Each entry below should be retyped exactly, with nothing omitted.

Provided data: Begin

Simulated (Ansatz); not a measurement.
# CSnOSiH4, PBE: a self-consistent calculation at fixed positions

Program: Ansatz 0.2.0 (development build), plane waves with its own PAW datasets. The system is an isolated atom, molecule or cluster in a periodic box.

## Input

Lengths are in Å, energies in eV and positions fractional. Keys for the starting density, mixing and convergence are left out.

Provided data: End

= Task output =
Simulated (Ansatz); not a measurement.
# CSnOSiH4, PBE: a self-consistent calculation at fixed positions

Program: Ansatz 0.2.0 (development build), plane waves with its own PAW datasets. The system is an isolated atom, molecule or cluster in a periodic box.

## Input

Lengths are in Å, energies in eV and positions fractional. Keys for the starting density, mixing and convergence are left out.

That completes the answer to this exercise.